▶ WORK ORDER:
Below are some records. Set each one down exactly as it reads.

------------------------------
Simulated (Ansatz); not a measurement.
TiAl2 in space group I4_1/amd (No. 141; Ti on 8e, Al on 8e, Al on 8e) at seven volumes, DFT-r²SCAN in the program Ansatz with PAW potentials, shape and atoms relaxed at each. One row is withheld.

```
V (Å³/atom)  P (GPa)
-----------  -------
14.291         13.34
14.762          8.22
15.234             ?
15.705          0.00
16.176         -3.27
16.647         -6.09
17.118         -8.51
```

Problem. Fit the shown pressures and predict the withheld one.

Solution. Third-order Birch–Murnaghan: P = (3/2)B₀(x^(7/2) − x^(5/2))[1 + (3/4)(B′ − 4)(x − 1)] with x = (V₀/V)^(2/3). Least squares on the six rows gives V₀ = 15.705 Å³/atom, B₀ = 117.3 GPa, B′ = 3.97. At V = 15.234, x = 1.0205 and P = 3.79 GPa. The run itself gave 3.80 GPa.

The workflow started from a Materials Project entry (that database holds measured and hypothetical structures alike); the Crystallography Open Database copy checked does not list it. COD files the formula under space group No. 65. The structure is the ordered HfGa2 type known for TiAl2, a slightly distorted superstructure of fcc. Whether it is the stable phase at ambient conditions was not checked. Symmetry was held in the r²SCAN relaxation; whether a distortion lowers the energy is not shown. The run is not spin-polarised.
------------------------------

▶ WORKED SOLUTION:
Simulated (Ansatz); not a measurement.
TiAl2 in space group I4_1/amd (No. 141; Ti on 8e, Al on 8e, Al on 8e) at seven volumes, DFT-r²SCAN in the program Ansatz with PAW potentials, shape and atoms relaxed at each. One row is withheld.

```
V (Å³/atom)  P (GPa)
-----------  -------
14.291         13.34
14.762          8.22
15.234             ?
15.705          0.00
16.176         -3.27
16.647         -6.09
17.118         -8.51
```

Problem. Fit the shown pressures and predict the withheld one.

Solution. Third-order Birch–Murnaghan: P = (3/2)B₀(x^(7/2) − x^(5/2))[1 + (3/4)(B′ − 4)(x − 1)] with x = (V₀/V)^(2/3). Least squares on the six rows gives V₀ = 15.705 Å³/atom, B₀ = 117.3 GPa, B′ = 3.97. At V = 15.234, x = 1.0205 and P = 3.79 GPa. The run itself gave 3.80 GPa.

The workflow started from a Materials Project entry (that database holds measured and hypothetical structures alike); the Crystallography Open Database copy checked does not list it. COD files the formula under space group No. 65. The structure is the ordered HfGa2 type known for TiAl2, a slightly distorted superstructure of fcc. Whether it is the stable phase at ambient conditions was not checked. Symmetry was held in the r²SCAN relaxation; whether a distortion lowers the energy is not shown. The run is not spin-polarised.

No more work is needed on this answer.